# Brief
Would you return the lines between the one holding "Level of this" and the one holding "The sampling is now the zone centre alone.", inclusive, and only those, exactly as they stand in the listing below?

START Raw data

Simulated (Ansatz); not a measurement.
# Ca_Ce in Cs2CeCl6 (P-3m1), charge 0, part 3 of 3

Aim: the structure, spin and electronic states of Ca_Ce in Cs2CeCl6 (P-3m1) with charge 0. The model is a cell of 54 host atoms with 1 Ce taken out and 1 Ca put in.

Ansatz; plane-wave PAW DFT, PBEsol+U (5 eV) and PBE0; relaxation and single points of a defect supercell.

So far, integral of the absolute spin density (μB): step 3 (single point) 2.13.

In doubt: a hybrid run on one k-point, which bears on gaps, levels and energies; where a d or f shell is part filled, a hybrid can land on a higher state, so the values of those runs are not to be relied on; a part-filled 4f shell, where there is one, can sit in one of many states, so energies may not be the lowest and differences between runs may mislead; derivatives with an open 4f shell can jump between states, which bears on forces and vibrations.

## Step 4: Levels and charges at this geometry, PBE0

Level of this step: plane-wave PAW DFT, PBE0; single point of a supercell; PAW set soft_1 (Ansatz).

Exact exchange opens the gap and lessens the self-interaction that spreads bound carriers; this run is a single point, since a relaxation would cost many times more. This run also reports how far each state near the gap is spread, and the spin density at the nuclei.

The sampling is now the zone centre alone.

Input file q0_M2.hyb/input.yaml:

END Raw data

# Expected answer
Level of this step: plane-wave PAW DFT, PBE0; single point of a supercell; PAW set soft_1 (Ansatz).

Exact exchange opens the gap and lessens the self-interaction that spreads bound carriers; this run is a single point, since a relaxation would cost many times more. This run also reports how far each state near the gap is spread, and the spin density at the nuclei.

The sampling is now the zone centre alone.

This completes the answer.